Action item:
Exactly as written, copy the lines that run from the start of the data below to the line containing "# Ge8S8, PBE: a", both ends included.

_ _ _ _ _
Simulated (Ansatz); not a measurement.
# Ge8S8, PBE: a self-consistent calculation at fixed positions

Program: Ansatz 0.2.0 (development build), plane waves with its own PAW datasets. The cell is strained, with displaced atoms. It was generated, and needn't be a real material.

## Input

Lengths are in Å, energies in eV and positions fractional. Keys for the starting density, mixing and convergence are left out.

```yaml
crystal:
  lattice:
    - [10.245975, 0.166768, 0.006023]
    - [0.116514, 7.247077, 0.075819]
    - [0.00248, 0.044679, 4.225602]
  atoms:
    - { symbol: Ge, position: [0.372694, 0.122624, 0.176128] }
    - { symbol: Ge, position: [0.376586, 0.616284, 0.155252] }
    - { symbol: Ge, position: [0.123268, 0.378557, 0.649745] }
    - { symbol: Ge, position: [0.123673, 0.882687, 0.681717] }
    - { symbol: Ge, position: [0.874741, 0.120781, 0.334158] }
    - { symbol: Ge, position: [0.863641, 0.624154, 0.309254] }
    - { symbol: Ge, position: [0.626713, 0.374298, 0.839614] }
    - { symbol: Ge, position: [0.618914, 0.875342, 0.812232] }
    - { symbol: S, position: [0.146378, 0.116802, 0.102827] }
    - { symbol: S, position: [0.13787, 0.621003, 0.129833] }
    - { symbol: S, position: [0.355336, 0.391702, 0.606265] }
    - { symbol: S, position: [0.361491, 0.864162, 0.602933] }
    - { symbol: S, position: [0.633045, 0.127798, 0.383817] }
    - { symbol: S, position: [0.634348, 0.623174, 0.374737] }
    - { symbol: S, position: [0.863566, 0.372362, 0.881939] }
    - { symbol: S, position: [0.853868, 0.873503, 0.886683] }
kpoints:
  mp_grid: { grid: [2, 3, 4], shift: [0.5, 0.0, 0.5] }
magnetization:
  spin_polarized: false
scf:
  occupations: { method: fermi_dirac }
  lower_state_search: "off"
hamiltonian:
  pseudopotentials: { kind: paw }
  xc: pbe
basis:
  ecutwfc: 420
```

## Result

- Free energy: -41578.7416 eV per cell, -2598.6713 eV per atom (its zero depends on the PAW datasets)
_ _ _ _ _

Answer section:
Simulated (Ansatz); not a measurement.
# Ge8S8, PBE: a self-consistent calculation at fixed positions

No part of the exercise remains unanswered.